WORK ORDER: Print every entry exactly as written.

RECORD SET:

<<<<

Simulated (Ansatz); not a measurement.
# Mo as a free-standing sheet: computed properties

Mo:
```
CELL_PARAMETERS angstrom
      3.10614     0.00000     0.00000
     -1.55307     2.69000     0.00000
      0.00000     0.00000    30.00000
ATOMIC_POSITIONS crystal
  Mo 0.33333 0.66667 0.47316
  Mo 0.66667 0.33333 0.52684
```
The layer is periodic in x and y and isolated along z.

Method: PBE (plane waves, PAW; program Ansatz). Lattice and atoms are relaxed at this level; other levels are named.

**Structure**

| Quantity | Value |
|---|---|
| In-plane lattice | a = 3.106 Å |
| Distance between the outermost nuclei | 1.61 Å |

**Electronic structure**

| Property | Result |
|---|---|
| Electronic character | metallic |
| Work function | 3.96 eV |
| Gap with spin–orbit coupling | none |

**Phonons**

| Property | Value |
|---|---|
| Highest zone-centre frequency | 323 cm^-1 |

>>>>

SOLUTION:
Simulated (Ansatz); not a measurement.
# Mo as a free-standing sheet: computed properties

Mo:
```
CELL_PARAMETERS angstrom
      3.10614     0.00000     0.00000
     -1.55307     2.69000     0.00000
      0.00000     0.00000    30.00000
ATOMIC_POSITIONS crystal
  Mo 0.33333 0.66667 0.47316
  Mo 0.66667 0.33333 0.52684
```
The layer is periodic in x and y and isolated along z.

Method: PBE (plane waves, PAW; program Ansatz). Lattice and atoms are relaxed at this level; other levels are named.

**Structure**

| Quantity | Value |
|---|---|
| In-plane lattice | a = 3.106 Å |
| Distance between the outermost nuclei | 1.61 Å |

**Electronic structure**

| Property | Result |
|---|---|
| Electronic character | metallic |
| Work function | 3.96 eV |
| Gap with spin–orbit coupling | none |

**Phonons**

| Property | Value |
|---|---|
| Highest zone-centre frequency | 323 cm^-1 |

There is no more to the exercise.